* Required action:
Within the listing below, please copy exactly the lines between the line holding "Miller indices refer" and the line holding "clean surface, relaxed**", inclusive.

* Record extracts:
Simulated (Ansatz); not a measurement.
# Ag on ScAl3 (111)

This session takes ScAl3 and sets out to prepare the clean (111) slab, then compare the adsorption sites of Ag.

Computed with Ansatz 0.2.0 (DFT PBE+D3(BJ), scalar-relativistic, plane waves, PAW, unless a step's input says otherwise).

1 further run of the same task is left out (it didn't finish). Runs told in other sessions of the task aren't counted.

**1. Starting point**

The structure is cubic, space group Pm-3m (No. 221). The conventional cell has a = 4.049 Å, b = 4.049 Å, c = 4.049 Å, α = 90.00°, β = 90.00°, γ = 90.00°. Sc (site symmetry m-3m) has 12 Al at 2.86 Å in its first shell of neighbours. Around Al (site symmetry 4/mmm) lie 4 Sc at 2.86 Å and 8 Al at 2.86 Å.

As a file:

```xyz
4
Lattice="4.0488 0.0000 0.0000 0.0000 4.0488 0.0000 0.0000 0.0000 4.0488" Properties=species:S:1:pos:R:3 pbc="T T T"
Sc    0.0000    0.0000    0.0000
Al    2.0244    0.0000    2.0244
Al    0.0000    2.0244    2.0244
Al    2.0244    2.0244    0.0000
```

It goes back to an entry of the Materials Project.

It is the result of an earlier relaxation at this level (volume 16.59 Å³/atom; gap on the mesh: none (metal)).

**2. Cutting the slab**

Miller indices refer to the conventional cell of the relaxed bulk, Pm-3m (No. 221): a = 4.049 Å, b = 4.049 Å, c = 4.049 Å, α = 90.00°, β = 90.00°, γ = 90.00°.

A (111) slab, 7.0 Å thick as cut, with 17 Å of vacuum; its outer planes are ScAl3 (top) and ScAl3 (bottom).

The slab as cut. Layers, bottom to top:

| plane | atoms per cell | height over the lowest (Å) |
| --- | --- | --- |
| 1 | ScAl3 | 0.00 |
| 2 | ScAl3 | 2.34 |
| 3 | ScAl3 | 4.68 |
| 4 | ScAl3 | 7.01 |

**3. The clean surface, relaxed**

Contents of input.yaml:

* Response area:
Miller indices refer to the conventional cell of the relaxed bulk, Pm-3m (No. 221): a = 4.049 Å, b = 4.049 Å, c = 4.049 Å, α = 90.00°, β = 90.00°, γ = 90.00°.

A (111) slab, 7.0 Å thick as cut, with 17 Å of vacuum; its outer planes are ScAl3 (top) and ScAl3 (bottom).

The slab as cut. Layers, bottom to top:

| plane | atoms per cell | height over the lowest (Å) |
| --- | --- | --- |
| 1 | ScAl3 | 0.00 |
| 2 | ScAl3 | 2.34 |
| 3 | ScAl3 | 4.68 |
| 4 | ScAl3 | 7.01 |

**3. The clean surface, relaxed**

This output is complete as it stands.